• [Listed records]
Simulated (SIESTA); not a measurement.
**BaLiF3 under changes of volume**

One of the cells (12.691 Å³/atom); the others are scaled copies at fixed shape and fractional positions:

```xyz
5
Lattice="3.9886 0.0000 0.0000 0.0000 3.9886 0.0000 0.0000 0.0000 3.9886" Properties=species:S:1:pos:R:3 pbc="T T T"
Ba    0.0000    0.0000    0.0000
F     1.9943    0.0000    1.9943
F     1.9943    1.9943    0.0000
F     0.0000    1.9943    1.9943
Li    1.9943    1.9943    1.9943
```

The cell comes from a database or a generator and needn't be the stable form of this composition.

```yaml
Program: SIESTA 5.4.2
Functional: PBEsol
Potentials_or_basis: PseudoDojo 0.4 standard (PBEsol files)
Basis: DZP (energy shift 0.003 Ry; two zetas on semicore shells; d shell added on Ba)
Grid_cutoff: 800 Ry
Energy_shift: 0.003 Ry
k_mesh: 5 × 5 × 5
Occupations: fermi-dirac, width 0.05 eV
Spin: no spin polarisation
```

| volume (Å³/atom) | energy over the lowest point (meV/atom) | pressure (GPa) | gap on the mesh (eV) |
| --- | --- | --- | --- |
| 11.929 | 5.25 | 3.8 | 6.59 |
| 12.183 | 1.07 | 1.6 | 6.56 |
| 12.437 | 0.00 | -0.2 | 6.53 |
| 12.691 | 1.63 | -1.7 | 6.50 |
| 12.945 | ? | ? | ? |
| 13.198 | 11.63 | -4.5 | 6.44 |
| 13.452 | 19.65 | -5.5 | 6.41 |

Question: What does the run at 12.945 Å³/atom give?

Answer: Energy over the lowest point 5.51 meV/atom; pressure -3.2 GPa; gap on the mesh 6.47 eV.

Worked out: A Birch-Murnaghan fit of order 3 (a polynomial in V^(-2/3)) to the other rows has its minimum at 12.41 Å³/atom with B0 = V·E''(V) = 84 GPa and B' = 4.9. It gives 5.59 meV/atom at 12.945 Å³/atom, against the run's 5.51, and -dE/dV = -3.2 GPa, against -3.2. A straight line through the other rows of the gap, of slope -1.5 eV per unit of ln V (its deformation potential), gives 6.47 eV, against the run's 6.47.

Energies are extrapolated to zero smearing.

• [Work instruction]
Print only these lines, please. They run from the start of the entries above to the line containing "-0.2 | 6.53 |", both ends included, and must match exactly.

• [Exercise solution]
Simulated (SIESTA); not a measurement.
**BaLiF3 under changes of volume**

One of the cells (12.691 Å³/atom); the others are scaled copies at fixed shape and fractional positions:

```xyz
5
Lattice="3.9886 0.0000 0.0000 0.0000 3.9886 0.0000 0.0000 0.0000 3.9886" Properties=species:S:1:pos:R:3 pbc="T T T"
Ba    0.0000    0.0000    0.0000
F     1.9943    0.0000    1.9943
F     1.9943    1.9943    0.0000
F     0.0000    1.9943    1.9943
Li    1.9943    1.9943    1.9943
```

The cell comes from a database or a generator and needn't be the stable form of this composition.

```yaml
Program: SIESTA 5.4.2
Functional: PBEsol
Potentials_or_basis: PseudoDojo 0.4 standard (PBEsol files)
Basis: DZP (energy shift 0.003 Ry; two zetas on semicore shells; d shell added on Ba)
Grid_cutoff: 800 Ry
Energy_shift: 0.003 Ry
k_mesh: 5 × 5 × 5
Occupations: fermi-dirac, width 0.05 eV
Spin: no spin polarisation
```

| volume (Å³/atom) | energy over the lowest point (meV/atom) | pressure (GPa) | gap on the mesh (eV) |
| --- | --- | --- | --- |
| 11.929 | 5.25 | 3.8 | 6.59 |
| 12.183 | 1.07 | 1.6 | 6.56 |
| 12.437 | 0.00 | -0.2 | 6.53 |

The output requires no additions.